**Data excerpts**
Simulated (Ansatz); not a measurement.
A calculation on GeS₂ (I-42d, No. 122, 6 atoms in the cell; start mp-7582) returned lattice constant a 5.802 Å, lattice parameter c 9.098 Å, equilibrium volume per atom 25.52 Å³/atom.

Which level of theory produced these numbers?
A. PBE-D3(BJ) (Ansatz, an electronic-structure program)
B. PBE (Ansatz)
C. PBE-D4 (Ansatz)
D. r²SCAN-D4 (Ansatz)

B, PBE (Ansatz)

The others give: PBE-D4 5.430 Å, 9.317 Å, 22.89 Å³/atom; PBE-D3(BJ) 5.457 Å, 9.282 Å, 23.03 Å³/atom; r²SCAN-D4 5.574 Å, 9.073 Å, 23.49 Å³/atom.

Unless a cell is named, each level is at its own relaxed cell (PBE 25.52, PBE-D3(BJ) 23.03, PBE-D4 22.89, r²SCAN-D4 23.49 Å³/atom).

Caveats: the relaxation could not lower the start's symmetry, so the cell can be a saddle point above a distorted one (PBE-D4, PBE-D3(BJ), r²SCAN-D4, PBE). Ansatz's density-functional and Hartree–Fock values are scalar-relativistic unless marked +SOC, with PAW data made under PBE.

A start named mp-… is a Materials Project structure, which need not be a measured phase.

**Work request**
Give back the lines of the data exactly as they are written, from the first line through the line containing "Unless a cell".

**Written reply**
Simulated (Ansatz); not a measurement.
A calculation on GeS₂ (I-42d, No. 122, 6 atoms in the cell; start mp-7582) returned lattice constant a 5.802 Å, lattice parameter c 9.098 Å, equilibrium volume per atom 25.52 Å³/atom.

Which level of theory produced these numbers?
A. PBE-D3(BJ) (Ansatz, an electronic-structure program)
B. PBE (Ansatz)
C. PBE-D4 (Ansatz)
D. r²SCAN-D4 (Ansatz)

B, PBE (Ansatz)

The others give: PBE-D4 5.430 Å, 9.317 Å, 22.89 Å³/atom; PBE-D3(BJ) 5.457 Å, 9.282 Å, 23.03 Å³/atom; r²SCAN-D4 5.574 Å, 9.073 Å, 23.49 Å³/atom.

Unless a cell is named, each level is at its own relaxed cell (PBE 25.52, PBE-D3(BJ) 23.03, PBE-D4 22.89, r²SCAN-D4 23.49 Å³/atom).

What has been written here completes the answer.